━━ MATERIAL SUPPLIED ━━

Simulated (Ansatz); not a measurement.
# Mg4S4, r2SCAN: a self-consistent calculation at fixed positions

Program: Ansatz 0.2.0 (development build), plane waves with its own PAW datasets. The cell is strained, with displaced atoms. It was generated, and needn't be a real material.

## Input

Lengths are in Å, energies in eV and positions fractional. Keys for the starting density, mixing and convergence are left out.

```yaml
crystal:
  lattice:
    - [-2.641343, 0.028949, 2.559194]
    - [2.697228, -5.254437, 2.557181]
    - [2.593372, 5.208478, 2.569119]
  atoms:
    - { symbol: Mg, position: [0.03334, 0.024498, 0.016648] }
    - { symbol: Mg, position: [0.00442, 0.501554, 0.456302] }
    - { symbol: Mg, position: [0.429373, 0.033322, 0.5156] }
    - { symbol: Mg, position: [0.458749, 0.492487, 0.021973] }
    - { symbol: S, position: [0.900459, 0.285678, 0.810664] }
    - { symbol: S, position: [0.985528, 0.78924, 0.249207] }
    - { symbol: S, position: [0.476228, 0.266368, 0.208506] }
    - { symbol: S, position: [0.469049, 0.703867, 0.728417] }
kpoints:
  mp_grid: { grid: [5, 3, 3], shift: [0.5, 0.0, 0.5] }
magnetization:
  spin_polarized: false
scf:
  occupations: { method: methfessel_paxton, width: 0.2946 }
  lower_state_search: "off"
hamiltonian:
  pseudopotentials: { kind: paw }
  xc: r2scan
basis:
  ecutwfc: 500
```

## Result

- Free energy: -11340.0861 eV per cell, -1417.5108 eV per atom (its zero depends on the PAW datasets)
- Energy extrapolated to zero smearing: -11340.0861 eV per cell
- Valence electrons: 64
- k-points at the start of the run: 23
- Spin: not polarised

━━━

▶ _ACTIVITY_
Having looked over the entries above, reproduce all of them exactly.

▶ _WRITTEN REPLY_
Simulated (Ansatz); not a measurement.
# Mg4S4, r2SCAN: a self-consistent calculation at fixed positions

Program: Ansatz 0.2.0 (development build), plane waves with its own PAW datasets. The cell is strained, with displaced atoms. It was generated, and needn't be a real material.

## Input

Lengths are in Å, energies in eV and positions fractional. Keys for the starting density, mixing and convergence are left out.

```yaml
crystal:
  lattice:
    - [-2.641343, 0.028949, 2.559194]
    - [2.697228, -5.254437, 2.557181]
    - [2.593372, 5.208478, 2.569119]
  atoms:
    - { symbol: Mg, position: [0.03334, 0.024498, 0.016648] }
    - { symbol: Mg, position: [0.00442, 0.501554, 0.456302] }
    - { symbol: Mg, position: [0.429373, 0.033322, 0.5156] }
    - { symbol: Mg, position: [0.458749, 0.492487, 0.021973] }
    - { symbol: S, position: [0.900459, 0.285678, 0.810664] }
    - { symbol: S, position: [0.985528, 0.78924, 0.249207] }
    - { symbol: S, position: [0.476228, 0.266368, 0.208506] }
    - { symbol: S, position: [0.469049, 0.703867, 0.728417] }
kpoints:
  mp_grid: { grid: [5, 3, 3], shift: [0.5, 0.0, 0.5] }
magnetization:
  spin_polarized: false
scf:
  occupations: { method: methfessel_paxton, width: 0.2946 }
  lower_state_search: "off"
hamiltonian:
  pseudopotentials: { kind: paw }
  xc: r2scan
basis:
  ecutwfc: 500
```

## Result

- Free energy: -11340.0861 eV per cell, -1417.5108 eV per atom (its zero depends on the PAW datasets)
- Energy extrapolated to zero smearing: -11340.0861 eV per cell
- Valence electrons: 64
- k-points at the start of the run: 23
- Spin: not polarised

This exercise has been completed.